** Opening Records shown block **

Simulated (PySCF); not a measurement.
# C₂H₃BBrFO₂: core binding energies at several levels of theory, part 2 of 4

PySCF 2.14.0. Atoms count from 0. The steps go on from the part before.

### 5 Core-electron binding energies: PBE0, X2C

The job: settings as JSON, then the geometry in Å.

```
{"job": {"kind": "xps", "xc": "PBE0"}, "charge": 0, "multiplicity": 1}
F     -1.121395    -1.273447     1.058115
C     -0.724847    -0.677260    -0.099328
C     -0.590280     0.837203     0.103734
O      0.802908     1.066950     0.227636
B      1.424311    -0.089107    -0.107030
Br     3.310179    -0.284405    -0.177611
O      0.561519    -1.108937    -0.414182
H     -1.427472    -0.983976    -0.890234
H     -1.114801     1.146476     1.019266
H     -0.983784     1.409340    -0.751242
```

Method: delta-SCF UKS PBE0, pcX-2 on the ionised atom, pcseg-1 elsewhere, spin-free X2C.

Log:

** Closing Records shown block **

Work instruction
Output exactly the leading lines of the data, up to and including the line marked by "Method: delta-SCF UKS".

Task solution
Simulated (PySCF); not a measurement.
# C₂H₃BBrFO₂: core binding energies at several levels of theory, part 2 of 4

PySCF 2.14.0. Atoms count from 0. The steps go on from the part before.

### 5 Core-electron binding energies: PBE0, X2C

The job: settings as JSON, then the geometry in Å.

```
{"job": {"kind": "xps", "xc": "PBE0"}, "charge": 0, "multiplicity": 1}
F     -1.121395    -1.273447     1.058115
C     -0.724847    -0.677260    -0.099328
C     -0.590280     0.837203     0.103734
O      0.802908     1.066950     0.227636
B      1.424311    -0.089107    -0.107030
Br     3.310179    -0.284405    -0.177611
O      0.561519    -1.108937    -0.414182
H     -1.427472    -0.983976    -0.890234
H     -1.114801     1.146476     1.019266
H     -0.983784     1.409340    -0.751242
```

Method: delta-SCF UKS PBE0, pcX-2 on the ionised atom, pcseg-1 elsewhere, spin-free X2C.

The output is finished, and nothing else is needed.